Exercise => What is needed here is an exact copy of all the entries below.

+ + +

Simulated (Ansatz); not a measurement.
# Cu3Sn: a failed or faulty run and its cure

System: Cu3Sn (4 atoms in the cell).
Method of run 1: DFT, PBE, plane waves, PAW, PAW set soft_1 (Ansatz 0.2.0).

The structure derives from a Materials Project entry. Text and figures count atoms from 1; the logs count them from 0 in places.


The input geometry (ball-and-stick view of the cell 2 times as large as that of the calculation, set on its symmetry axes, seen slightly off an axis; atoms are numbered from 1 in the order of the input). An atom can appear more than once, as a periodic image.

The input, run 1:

+ + +

Worked solution =>
Simulated (Ansatz); not a measurement.
# Cu3Sn: a failed or faulty run and its cure

System: Cu3Sn (4 atoms in the cell).
Method of run 1: DFT, PBE, plane waves, PAW, PAW set soft_1 (Ansatz 0.2.0).

The structure derives from a Materials Project entry. Text and figures count atoms from 1; the logs count them from 0 in places.


The input geometry (ball-and-stick view of the cell 2 times as large as that of the calculation, set on its symmetry axes, seen slightly off an axis; atoms are numbered from 1 in the order of the input). An atom can appear more than once, as a periodic image.

The input, run 1:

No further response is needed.